Start of Block
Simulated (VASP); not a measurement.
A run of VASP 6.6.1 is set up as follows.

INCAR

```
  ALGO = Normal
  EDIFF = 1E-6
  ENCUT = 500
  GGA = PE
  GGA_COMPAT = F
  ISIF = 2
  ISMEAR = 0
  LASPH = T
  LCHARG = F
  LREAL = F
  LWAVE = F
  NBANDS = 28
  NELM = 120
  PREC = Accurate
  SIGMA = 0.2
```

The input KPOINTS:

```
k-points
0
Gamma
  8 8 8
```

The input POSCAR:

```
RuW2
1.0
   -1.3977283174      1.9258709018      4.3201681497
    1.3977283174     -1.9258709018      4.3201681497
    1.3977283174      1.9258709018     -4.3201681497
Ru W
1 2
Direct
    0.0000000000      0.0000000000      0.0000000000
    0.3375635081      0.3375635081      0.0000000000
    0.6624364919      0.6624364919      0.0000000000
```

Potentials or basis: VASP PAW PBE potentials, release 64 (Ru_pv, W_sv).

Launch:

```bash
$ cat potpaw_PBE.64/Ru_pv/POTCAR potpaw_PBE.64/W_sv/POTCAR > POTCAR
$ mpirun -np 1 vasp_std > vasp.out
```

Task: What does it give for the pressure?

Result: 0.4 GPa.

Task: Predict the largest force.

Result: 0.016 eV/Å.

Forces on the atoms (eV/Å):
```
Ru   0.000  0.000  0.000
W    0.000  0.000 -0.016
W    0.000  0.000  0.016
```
End of Block

*Activity:* Set the whole listing down again, unchanged.

*Written solution:*
Simulated (VASP); not a measurement.
A run of VASP 6.6.1 is set up as follows.

INCAR

```
  ALGO = Normal
  EDIFF = 1E-6
  ENCUT = 500
  GGA = PE
  GGA_COMPAT = F
  ISIF = 2
  ISMEAR = 0
  LASPH = T
  LCHARG = F
  LREAL = F
  LWAVE = F
  NBANDS = 28
  NELM = 120
  PREC = Accurate
  SIGMA = 0.2
```

The input KPOINTS:

```
k-points
0
Gamma
  8 8 8
```

The input POSCAR:

```
RuW2
1.0
   -1.3977283174      1.9258709018      4.3201681497
    1.3977283174     -1.9258709018      4.3201681497
    1.3977283174      1.9258709018     -4.3201681497
Ru W
1 2
Direct
    0.0000000000      0.0000000000      0.0000000000
    0.3375635081      0.3375635081      0.0000000000
    0.6624364919      0.6624364919      0.0000000000
```

Potentials or basis: VASP PAW PBE potentials, release 64 (Ru_pv, W_sv).

Launch:

```bash
$ cat potpaw_PBE.64/Ru_pv/POTCAR potpaw_PBE.64/W_sv/POTCAR > POTCAR
$ mpirun -np 1 vasp_std > vasp.out
```

Task: What does it give for the pressure?

Result: 0.4 GPa.

Task: Predict the largest force.

Result: 0.016 eV/Å.

Forces on the atoms (eV/Å):
```
Ru   0.000  0.000  0.000
W    0.000  0.000 -0.016
W    0.000  0.000  0.016
```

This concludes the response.